Entries provided START

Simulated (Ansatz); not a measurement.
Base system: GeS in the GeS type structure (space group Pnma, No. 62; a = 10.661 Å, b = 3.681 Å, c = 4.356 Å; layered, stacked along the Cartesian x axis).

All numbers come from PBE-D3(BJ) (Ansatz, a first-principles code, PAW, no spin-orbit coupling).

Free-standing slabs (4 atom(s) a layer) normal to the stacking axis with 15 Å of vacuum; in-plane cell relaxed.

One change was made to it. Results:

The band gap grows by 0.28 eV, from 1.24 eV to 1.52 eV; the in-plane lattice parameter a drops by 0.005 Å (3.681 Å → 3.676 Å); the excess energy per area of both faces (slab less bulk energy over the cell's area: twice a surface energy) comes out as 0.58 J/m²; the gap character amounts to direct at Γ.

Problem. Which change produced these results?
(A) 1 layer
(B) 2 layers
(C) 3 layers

Entries provided END

* _Work request_
Return the listing above in its entirety, word for word.

* _Response_
Simulated (Ansatz); not a measurement.
Base system: GeS in the GeS type structure (space group Pnma, No. 62; a = 10.661 Å, b = 3.681 Å, c = 4.356 Å; layered, stacked along the Cartesian x axis).

All numbers come from PBE-D3(BJ) (Ansatz, a first-principles code, PAW, no spin-orbit coupling).

Free-standing slabs (4 atom(s) a layer) normal to the stacking axis with 15 Å of vacuum; in-plane cell relaxed.

One change was made to it. Results:

The band gap grows by 0.28 eV, from 1.24 eV to 1.52 eV; the in-plane lattice parameter a drops by 0.005 Å (3.681 Å → 3.676 Å); the excess energy per area of both faces (slab less bulk energy over the cell's area: twice a surface energy) comes out as 0.58 J/m²; the gap character amounts to direct at Γ.

Problem. Which change produced these results?
(A) 1 layer
(B) 2 layers
(C) 3 layers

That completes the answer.